# Given data:
★ ★ ★
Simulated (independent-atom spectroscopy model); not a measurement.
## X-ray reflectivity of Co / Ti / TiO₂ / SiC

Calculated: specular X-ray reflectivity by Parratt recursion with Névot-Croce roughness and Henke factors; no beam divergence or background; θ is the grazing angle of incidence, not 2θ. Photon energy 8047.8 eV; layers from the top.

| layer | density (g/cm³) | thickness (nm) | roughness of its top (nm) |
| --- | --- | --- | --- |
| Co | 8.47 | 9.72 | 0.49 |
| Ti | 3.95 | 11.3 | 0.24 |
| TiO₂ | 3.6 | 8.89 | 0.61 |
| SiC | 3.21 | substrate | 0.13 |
★ ★ ★

# Work request:
Word for word, reproduce the listing above from its start up to and including the line that has "8.89 | 0.61 |". Give only those lines.

# Answer space:
Simulated (independent-atom spectroscopy model); not a measurement.
## X-ray reflectivity of Co / Ti / TiO₂ / SiC

Calculated: specular X-ray reflectivity by Parratt recursion with Névot-Croce roughness and Henke factors; no beam divergence or background; θ is the grazing angle of incidence, not 2θ. Photon energy 8047.8 eV; layers from the top.

| layer | density (g/cm³) | thickness (nm) | roughness of its top (nm) |
| --- | --- | --- | --- |
| Co | 8.47 | 9.72 | 0.49 |
| Ti | 3.95 | 11.3 | 0.24 |
| TiO₂ | 3.6 | 8.89 | 0.61 |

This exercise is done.